→ **Material provided**
*** Block opens ***

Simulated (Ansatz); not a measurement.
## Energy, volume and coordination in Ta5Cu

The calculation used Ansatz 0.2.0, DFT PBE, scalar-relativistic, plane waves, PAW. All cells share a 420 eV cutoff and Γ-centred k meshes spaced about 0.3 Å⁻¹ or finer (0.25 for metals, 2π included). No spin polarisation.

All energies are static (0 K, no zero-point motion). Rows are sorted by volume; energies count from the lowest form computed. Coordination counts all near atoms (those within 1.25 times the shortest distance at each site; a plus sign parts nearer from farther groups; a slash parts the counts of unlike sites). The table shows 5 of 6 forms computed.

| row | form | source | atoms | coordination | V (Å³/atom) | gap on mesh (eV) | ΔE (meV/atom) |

*** Block closes ***

→ **Work item**
The records above should be returned exactly.

→ **Written solution**
Simulated (Ansatz); not a measurement.
## Energy, volume and coordination in Ta5Cu

The calculation used Ansatz 0.2.0, DFT PBE, scalar-relativistic, plane waves, PAW. All cells share a 420 eV cutoff and Γ-centred k meshes spaced about 0.3 Å⁻¹ or finer (0.25 for metals, 2π included). No spin polarisation.

All energies are static (0 K, no zero-point motion). Rows are sorted by volume; energies count from the lowest form computed. Coordination counts all near atoms (those within 1.25 times the shortest distance at each site; a plus sign parts nearer from farther groups; a slash parts the counts of unlike sites). The table shows 5 of 6 forms computed.

| row | form | source | atoms | coordination | V (Å³/atom) | gap on mesh (eV) | ΔE (meV/atom) |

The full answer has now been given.